- [ASSIGNED TASK] What you return must match the records word for word.

- [GIVEN RECORDS]
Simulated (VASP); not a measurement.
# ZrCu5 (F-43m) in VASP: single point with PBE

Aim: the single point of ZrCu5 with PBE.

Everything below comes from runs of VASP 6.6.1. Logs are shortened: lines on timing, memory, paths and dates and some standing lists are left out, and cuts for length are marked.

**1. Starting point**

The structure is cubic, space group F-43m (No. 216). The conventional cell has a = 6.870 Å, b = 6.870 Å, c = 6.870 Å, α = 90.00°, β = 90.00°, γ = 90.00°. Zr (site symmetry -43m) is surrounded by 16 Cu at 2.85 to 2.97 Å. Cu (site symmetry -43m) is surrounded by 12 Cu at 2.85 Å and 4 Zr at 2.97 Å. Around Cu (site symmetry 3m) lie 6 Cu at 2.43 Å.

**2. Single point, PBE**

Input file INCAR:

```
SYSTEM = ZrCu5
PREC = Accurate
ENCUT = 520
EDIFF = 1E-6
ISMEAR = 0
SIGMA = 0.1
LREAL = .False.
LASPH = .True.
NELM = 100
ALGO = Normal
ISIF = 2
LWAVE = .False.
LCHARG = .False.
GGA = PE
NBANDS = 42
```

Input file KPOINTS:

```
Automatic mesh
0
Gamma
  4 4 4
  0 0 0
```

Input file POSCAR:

- [TASK SOLUTION]
Simulated (VASP); not a measurement.
# ZrCu5 (F-43m) in VASP: single point with PBE

Aim: the single point of ZrCu5 with PBE.

Everything below comes from runs of VASP 6.6.1. Logs are shortened: lines on timing, memory, paths and dates and some standing lists are left out, and cuts for length are marked.

**1. Starting point**

The structure is cubic, space group F-43m (No. 216). The conventional cell has a = 6.870 Å, b = 6.870 Å, c = 6.870 Å, α = 90.00°, β = 90.00°, γ = 90.00°. Zr (site symmetry -43m) is surrounded by 16 Cu at 2.85 to 2.97 Å. Cu (site symmetry -43m) is surrounded by 12 Cu at 2.85 Å and 4 Zr at 2.97 Å. Around Cu (site symmetry 3m) lie 6 Cu at 2.43 Å.

**2. Single point, PBE**

Input file INCAR:

```
SYSTEM = ZrCu5
PREC = Accurate
ENCUT = 520
EDIFF = 1E-6
ISMEAR = 0
SIGMA = 0.1
LREAL = .False.
LASPH = .True.
NELM = 100
ALGO = Normal
ISIF = 2
LWAVE = .False.
LCHARG = .False.
GGA = PE
NBANDS = 42
```

Input file KPOINTS:

```
Automatic mesh
0
Gamma
  4 4 4
  0 0 0
```

Input file POSCAR:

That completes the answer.